**REQUIRED ACTION:** The required output is the whole listing below, unchanged.

───── MATERIAL SHOWN ─────

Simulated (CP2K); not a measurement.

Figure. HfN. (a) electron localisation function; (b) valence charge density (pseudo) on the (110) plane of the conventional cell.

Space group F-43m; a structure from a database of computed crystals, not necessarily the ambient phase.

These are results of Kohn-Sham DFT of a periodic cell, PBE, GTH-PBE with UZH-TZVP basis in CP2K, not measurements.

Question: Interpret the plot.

─────

**RESPONSE BOX:**
Simulated (CP2K); not a measurement.

Figure. HfN. (a) electron localisation function; (b) valence charge density (pseudo) on the (110) plane of the conventional cell.

Space group F-43m; a structure from a database of computed crystals, not necessarily the ambient phase.

These are results of Kohn-Sham DFT of a periodic cell, PBE, GTH-PBE with UZH-TZVP basis in CP2K, not measurements.

Question: Interpret the plot.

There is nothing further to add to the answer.